Start of Supplied records
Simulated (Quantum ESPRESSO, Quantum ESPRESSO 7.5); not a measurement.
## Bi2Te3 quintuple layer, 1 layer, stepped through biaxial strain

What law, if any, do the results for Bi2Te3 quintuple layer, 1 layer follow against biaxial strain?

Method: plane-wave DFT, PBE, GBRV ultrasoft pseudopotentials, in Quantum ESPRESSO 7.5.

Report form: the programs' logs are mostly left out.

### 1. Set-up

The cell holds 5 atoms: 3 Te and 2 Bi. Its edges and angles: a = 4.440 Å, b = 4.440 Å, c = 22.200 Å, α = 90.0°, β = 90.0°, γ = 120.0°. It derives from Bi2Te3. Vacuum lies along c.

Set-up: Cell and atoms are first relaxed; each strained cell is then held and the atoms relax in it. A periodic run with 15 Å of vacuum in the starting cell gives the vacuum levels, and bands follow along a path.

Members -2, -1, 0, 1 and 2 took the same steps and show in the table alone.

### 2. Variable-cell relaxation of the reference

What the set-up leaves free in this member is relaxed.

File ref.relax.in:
End of Supplied records

Transcribe the material above. Change nothing in it.

» **Written answer**
Simulated (Quantum ESPRESSO, Quantum ESPRESSO 7.5); not a measurement.
## Bi2Te3 quintuple layer, 1 layer, stepped through biaxial strain

What law, if any, do the results for Bi2Te3 quintuple layer, 1 layer follow against biaxial strain?

Method: plane-wave DFT, PBE, GBRV ultrasoft pseudopotentials, in Quantum ESPRESSO 7.5.

Report form: the programs' logs are mostly left out.

### 1. Set-up

The cell holds 5 atoms: 3 Te and 2 Bi. Its edges and angles: a = 4.440 Å, b = 4.440 Å, c = 22.200 Å, α = 90.0°, β = 90.0°, γ = 120.0°. It derives from Bi2Te3. Vacuum lies along c.

Set-up: Cell and atoms are first relaxed; each strained cell is then held and the atoms relax in it. A periodic run with 15 Å of vacuum in the starting cell gives the vacuum levels, and bands follow along a path.

Members -2, -1, 0, 1 and 2 took the same steps and show in the table alone.

### 2. Variable-cell relaxation of the reference

What the set-up leaves free in this member is relaxed.

File ref.relax.in:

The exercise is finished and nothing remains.